→ REQUIRED ACTION
The whole listing is to be repeated exactly. Add nothing.

→ INFORMATION GIVEN
++++++++++
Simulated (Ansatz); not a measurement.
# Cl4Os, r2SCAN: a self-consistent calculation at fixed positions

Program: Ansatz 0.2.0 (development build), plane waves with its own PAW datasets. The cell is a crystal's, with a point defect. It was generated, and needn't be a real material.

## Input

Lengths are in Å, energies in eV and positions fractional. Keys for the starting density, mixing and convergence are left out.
++++++++++

→ EXERCISE RESPONSE
Simulated (Ansatz); not a measurement.
# Cl4Os, r2SCAN: a self-consistent calculation at fixed positions

Program: Ansatz 0.2.0 (development build), plane waves with its own PAW datasets. The cell is a crystal's, with a point defect. It was generated, and needn't be a real material.

## Input

Lengths are in Å, energies in eV and positions fractional. Keys for the starting density, mixing and convergence are left out.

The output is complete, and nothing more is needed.